[Record extracts]:
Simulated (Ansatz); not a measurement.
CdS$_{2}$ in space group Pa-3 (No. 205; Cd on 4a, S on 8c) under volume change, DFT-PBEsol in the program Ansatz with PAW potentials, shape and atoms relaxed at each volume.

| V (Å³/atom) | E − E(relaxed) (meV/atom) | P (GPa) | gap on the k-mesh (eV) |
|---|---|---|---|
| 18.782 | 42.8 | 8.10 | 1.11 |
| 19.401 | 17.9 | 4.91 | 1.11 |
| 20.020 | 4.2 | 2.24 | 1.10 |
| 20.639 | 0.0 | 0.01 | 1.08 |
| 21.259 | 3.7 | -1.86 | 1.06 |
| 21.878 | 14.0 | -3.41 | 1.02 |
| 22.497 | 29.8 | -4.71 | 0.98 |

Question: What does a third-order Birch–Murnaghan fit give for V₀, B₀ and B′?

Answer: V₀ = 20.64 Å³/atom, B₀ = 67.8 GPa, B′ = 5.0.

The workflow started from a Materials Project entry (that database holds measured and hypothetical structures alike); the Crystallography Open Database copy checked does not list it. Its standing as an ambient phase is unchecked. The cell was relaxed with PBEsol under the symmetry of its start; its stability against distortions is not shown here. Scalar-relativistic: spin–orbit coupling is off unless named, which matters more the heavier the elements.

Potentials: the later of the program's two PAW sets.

[Work request]:
Repeat the material word for word, in full.

[Written reply]:
Simulated (Ansatz); not a measurement.
CdS$_{2}$ in space group Pa-3 (No. 205; Cd on 4a, S on 8c) under volume change, DFT-PBEsol in the program Ansatz with PAW potentials, shape and atoms relaxed at each volume.

| V (Å³/atom) | E − E(relaxed) (meV/atom) | P (GPa) | gap on the k-mesh (eV) |
|---|---|---|---|
| 18.782 | 42.8 | 8.10 | 1.11 |
| 19.401 | 17.9 | 4.91 | 1.11 |
| 20.020 | 4.2 | 2.24 | 1.10 |
| 20.639 | 0.0 | 0.01 | 1.08 |
| 21.259 | 3.7 | -1.86 | 1.06 |
| 21.878 | 14.0 | -3.41 | 1.02 |
| 22.497 | 29.8 | -4.71 | 0.98 |

Question: What does a third-order Birch–Murnaghan fit give for V₀, B₀ and B′?

Answer: V₀ = 20.64 Å³/atom, B₀ = 67.8 GPa, B′ = 5.0.

The workflow started from a Materials Project entry (that database holds measured and hypothetical structures alike); the Crystallography Open Database copy checked does not list it. Its standing as an ambient phase is unchecked. The cell was relaxed with PBEsol under the symmetry of its start; its stability against distortions is not shown here. Scalar-relativistic: spin–orbit coupling is off unless named, which matters more the heavier the elements.

Potentials: the later of the program's two PAW sets.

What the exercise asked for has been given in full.